Given entries:
= Beginning of Section =

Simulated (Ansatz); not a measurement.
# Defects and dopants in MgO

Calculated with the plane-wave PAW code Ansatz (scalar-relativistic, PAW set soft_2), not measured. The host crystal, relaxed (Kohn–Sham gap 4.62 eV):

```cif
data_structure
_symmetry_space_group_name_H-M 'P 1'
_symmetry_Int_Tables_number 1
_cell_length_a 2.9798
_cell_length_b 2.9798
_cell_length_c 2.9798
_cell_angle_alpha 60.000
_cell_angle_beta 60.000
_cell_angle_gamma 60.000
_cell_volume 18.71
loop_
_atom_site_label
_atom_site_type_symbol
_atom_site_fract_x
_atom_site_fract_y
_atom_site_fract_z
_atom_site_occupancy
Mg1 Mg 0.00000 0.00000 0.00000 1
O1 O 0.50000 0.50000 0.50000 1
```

= End of Section =

Work item: Repeat the data in full, matching each line exactly.

Worked solution:
Simulated (Ansatz); not a measurement.
# Defects and dopants in MgO

Calculated with the plane-wave PAW code Ansatz (scalar-relativistic, PAW set soft_2), not measured. The host crystal, relaxed (Kohn–Sham gap 4.62 eV):

```cif
data_structure
_symmetry_space_group_name_H-M 'P 1'
_symmetry_Int_Tables_number 1
_cell_length_a 2.9798
_cell_length_b 2.9798
_cell_length_c 2.9798
_cell_angle_alpha 60.000
_cell_angle_beta 60.000
_cell_angle_gamma 60.000
_cell_volume 18.71
loop_
_atom_site_label
_atom_site_type_symbol
_atom_site_fract_x
_atom_site_fract_y
_atom_site_fract_z
_atom_site_occupancy
Mg1 Mg 0.00000 0.00000 0.00000 1
O1 O 0.50000 0.50000 0.50000 1
```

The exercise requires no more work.